- WORK INSTRUCTION -
Up to and including the line with "off an axis).", repeat every line of the listing exactly, beginning at the first.

- DATA FOR ANALYSIS -
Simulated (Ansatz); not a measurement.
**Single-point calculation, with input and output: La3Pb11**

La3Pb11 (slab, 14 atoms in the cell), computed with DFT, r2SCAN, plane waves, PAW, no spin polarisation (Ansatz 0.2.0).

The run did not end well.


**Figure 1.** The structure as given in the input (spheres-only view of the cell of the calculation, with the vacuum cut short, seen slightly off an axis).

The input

- EXERCISE OUTPUT -
Simulated (Ansatz); not a measurement.
**Single-point calculation, with input and output: La3Pb11**

La3Pb11 (slab, 14 atoms in the cell), computed with DFT, r2SCAN, plane waves, PAW, no spin polarisation (Ansatz 0.2.0).

The run did not end well.


**Figure 1.** The structure as given in the input (spheres-only view of the cell of the calculation, with the vacuum cut short, seen slightly off an axis).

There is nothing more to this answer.